■ Work task
Below are some records. Print exactly the lines between the one holding "Main program and" and the one holding "It takes space", inclusive, and nothing else.

■ Study material
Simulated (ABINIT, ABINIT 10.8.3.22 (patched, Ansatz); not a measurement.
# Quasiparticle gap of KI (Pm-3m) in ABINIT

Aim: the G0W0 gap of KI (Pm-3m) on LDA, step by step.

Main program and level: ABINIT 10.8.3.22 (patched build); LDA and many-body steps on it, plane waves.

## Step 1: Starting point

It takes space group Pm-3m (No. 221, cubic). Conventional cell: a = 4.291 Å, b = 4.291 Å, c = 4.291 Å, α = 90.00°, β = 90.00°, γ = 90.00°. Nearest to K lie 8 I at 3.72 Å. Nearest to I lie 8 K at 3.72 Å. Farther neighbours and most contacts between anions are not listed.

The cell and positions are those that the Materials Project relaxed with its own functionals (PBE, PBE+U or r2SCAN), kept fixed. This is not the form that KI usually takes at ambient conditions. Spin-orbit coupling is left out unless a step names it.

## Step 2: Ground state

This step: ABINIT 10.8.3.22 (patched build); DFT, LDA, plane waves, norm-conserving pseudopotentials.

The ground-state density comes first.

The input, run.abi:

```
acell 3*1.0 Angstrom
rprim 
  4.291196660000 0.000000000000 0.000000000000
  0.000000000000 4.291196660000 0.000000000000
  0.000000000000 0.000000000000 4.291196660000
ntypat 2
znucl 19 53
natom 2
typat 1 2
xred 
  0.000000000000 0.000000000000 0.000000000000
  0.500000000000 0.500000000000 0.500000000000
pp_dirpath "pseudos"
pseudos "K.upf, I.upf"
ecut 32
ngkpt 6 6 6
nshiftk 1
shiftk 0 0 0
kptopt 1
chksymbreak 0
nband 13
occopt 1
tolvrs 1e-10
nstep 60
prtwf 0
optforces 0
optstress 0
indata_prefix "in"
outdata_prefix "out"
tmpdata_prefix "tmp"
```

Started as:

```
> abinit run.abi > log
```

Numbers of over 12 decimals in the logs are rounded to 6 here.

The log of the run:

■ Exercise output
Main program and level: ABINIT 10.8.3.22 (patched build); LDA and many-body steps on it, plane waves.

## Step 1: Starting point

It takes space group Pm-3m (No. 221, cubic). Conventional cell: a = 4.291 Å, b = 4.291 Å, c = 4.291 Å, α = 90.00°, β = 90.00°, γ = 90.00°. Nearest to K lie 8 I at 3.72 Å. Nearest to I lie 8 K at 3.72 Å. Farther neighbours and most contacts between anions are not listed.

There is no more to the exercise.